*** Begin section ***
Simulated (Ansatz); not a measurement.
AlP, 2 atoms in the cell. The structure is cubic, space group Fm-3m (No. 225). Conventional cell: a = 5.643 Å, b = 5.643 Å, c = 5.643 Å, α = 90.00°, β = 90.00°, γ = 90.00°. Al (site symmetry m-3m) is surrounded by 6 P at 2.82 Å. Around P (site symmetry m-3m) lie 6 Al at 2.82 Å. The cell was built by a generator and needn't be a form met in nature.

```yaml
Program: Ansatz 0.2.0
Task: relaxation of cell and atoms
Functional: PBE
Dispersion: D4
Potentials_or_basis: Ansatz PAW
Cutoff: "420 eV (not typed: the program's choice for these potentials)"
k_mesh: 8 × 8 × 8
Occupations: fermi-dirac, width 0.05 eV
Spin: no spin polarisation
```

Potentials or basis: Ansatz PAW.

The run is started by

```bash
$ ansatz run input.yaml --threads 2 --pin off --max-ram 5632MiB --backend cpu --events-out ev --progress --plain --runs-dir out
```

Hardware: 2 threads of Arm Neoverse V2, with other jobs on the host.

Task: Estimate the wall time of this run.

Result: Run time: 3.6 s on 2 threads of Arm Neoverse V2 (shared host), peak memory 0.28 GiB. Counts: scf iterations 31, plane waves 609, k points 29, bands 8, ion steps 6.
*** End section ***

## Work instruction
In the entries above, find the line with "Hardware: 2 threads" and the line with "Task: Estimate the wall time of this run.", then restate word for word both of them and every line between, with nothing more.

## Response area
Hardware: 2 threads of Arm Neoverse V2, with other jobs on the host.

Task: Estimate the wall time of this run.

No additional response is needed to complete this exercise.